Supplied material →
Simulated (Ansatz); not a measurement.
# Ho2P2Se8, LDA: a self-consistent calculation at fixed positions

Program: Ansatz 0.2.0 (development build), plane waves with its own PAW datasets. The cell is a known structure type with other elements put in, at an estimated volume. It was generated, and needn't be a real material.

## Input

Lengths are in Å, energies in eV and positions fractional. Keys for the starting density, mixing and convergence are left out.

Brief →
Please reproduce the entire listing, exactly as shown.

Exercise result →
Simulated (Ansatz); not a measurement.
# Ho2P2Se8, LDA: a self-consistent calculation at fixed positions

Program: Ansatz 0.2.0 (development build), plane waves with its own PAW datasets. The cell is a known structure type with other elements put in, at an estimated volume. It was generated, and needn't be a real material.

## Input

Lengths are in Å, energies in eV and positions fractional. Keys for the starting density, mixing and convergence are left out.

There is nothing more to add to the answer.